ACTION ITEM:
Return the records, each one exactly as written.

▬▬▬
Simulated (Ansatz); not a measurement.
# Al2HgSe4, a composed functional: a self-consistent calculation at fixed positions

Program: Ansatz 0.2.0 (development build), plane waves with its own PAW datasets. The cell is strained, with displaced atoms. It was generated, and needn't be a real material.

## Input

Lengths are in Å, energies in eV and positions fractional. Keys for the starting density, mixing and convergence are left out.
▬▬▬

EXERCISE RESPONSE:
Simulated (Ansatz); not a measurement.
# Al2HgSe4, a composed functional: a self-consistent calculation at fixed positions

Program: Ansatz 0.2.0 (development build), plane waves with its own PAW datasets. The cell is strained, with displaced atoms. It was generated, and needn't be a real material.

## Input

Lengths are in Å, energies in eV and positions fractional. Keys for the starting density, mixing and convergence are left out.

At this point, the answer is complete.